*Records supplied*:
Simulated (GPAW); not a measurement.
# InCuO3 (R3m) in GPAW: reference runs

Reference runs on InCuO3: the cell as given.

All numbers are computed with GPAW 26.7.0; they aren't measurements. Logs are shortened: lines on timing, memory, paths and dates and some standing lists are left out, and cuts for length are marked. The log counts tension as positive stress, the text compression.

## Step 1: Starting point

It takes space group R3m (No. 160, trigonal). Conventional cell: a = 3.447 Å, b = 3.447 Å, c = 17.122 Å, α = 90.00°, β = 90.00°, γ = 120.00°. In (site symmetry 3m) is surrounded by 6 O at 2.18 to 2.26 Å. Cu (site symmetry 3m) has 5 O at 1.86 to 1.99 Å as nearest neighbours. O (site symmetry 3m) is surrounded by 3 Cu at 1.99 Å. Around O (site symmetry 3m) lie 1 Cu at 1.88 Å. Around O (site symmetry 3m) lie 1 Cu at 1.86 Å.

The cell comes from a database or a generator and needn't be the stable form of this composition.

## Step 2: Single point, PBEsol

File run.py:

*Task item*: Of all the entries above, retype exactly the lines from the line with "All numbers are" to the line with "## Step 1: Starting point", both included, and no others.

*Exercise output*:
All numbers are computed with GPAW 26.7.0; they aren't measurements. Logs are shortened: lines on timing, memory, paths and dates and some standing lists are left out, and cuts for length are marked. The log counts tension as positive stress, the text compression.

## Step 1: Starting point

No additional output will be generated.